* _ACTIVITY_:
Transcription should be exact. Include all entries.

* _EXTRACTED ENTRIES_:
________________________________________
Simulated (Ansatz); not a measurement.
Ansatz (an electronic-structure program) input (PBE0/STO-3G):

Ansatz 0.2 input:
________________________________________

* _RESPONSE BOX_:
Simulated (Ansatz); not a measurement.
Ansatz (an electronic-structure program) input (PBE0/STO-3G):

Ansatz 0.2 input:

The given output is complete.